ASSIGNMENT: Give the entries again, exactly as written.

►

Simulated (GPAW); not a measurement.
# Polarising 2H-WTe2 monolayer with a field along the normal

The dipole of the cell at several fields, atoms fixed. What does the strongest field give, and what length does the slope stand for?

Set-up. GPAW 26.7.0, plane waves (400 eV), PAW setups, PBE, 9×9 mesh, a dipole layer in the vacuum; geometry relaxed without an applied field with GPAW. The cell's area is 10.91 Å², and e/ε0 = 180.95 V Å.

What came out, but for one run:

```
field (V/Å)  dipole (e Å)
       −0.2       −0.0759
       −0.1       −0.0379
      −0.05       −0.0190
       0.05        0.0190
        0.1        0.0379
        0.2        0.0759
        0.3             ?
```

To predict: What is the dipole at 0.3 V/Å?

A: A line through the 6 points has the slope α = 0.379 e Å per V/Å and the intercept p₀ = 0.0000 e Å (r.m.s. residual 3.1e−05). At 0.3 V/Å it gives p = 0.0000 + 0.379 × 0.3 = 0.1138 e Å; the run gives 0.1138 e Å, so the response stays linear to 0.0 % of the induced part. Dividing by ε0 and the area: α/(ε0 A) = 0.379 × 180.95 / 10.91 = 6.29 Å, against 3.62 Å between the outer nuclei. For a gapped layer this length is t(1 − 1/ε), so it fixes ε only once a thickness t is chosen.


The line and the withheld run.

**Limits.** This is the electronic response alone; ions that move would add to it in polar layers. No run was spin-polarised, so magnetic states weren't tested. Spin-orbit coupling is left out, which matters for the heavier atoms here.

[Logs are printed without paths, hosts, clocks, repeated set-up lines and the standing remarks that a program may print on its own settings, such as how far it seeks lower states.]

◄

SOLUTION:
Simulated (GPAW); not a measurement.
# Polarising 2H-WTe2 monolayer with a field along the normal

The dipole of the cell at several fields, atoms fixed. What does the strongest field give, and what length does the slope stand for?

Set-up. GPAW 26.7.0, plane waves (400 eV), PAW setups, PBE, 9×9 mesh, a dipole layer in the vacuum; geometry relaxed without an applied field with GPAW. The cell's area is 10.91 Å², and e/ε0 = 180.95 V Å.

What came out, but for one run:

```
field (V/Å)  dipole (e Å)
       −0.2       −0.0759
       −0.1       −0.0379
      −0.05       −0.0190
       0.05        0.0190
        0.1        0.0379
        0.2        0.0759
        0.3             ?
```

To predict: What is the dipole at 0.3 V/Å?

A: A line through the 6 points has the slope α = 0.379 e Å per V/Å and the intercept p₀ = 0.0000 e Å (r.m.s. residual 3.1e−05). At 0.3 V/Å it gives p = 0.0000 + 0.379 × 0.3 = 0.1138 e Å; the run gives 0.1138 e Å, so the response stays linear to 0.0 % of the induced part. Dividing by ε0 and the area: α/(ε0 A) = 0.379 × 180.95 / 10.91 = 6.29 Å, against 3.62 Å between the outer nuclei. For a gapped layer this length is t(1 − 1/ε), so it fixes ε only once a thickness t is chosen.


The line and the withheld run.

**Limits.** This is the electronic response alone; ions that move would add to it in polar layers. No run was spin-polarised, so magnetic states weren't tested. Spin-orbit coupling is left out, which matters for the heavier atoms here.

[Logs are printed without paths, hosts, clocks, repeated set-up lines and the standing remarks that a program may print on its own settings, such as how far it seeks lower states.]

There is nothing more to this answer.